**Assigned task:**
Transcribe everything in the records, dropping and changing nothing.

--- START ---
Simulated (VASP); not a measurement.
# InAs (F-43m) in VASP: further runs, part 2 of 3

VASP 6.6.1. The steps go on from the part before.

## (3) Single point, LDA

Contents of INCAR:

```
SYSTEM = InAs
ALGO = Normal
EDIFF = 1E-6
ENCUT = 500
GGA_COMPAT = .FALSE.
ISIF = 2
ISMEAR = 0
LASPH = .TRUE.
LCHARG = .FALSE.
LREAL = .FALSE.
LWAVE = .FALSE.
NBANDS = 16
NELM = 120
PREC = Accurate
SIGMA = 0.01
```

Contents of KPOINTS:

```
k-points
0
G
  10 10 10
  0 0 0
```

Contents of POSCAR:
--- END ---

**Task response:**
Simulated (VASP); not a measurement.
# InAs (F-43m) in VASP: further runs, part 2 of 3

VASP 6.6.1. The steps go on from the part before.

## (3) Single point, LDA

Contents of INCAR:

```
SYSTEM = InAs
ALGO = Normal
EDIFF = 1E-6
ENCUT = 500
GGA_COMPAT = .FALSE.
ISIF = 2
ISMEAR = 0
LASPH = .TRUE.
LCHARG = .FALSE.
LREAL = .FALSE.
LWAVE = .FALSE.
NBANDS = 16
NELM = 120
PREC = Accurate
SIGMA = 0.01
```

Contents of KPOINTS:

```
k-points
0
G
  10 10 10
  0 0 0
```

Contents of POSCAR:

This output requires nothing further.